### Record extracts
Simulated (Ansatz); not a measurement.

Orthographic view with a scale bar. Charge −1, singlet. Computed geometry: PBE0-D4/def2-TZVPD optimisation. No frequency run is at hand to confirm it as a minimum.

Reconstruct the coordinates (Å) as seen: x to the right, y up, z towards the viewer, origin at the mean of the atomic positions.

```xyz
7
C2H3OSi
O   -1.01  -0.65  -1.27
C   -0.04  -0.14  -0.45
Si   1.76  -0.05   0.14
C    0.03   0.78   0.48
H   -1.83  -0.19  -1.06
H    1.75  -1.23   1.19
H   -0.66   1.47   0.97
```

### Work order
Could you write out exactly the lines above, starting at the first one and ending with the line that has "Orthographic view with"?

### Answer box
Simulated (Ansatz); not a measurement.

Orthographic view with a scale bar. Charge −1, singlet. Computed geometry: PBE0-D4/def2-TZVPD optimisation. No frequency run is at hand to confirm it as a minimum.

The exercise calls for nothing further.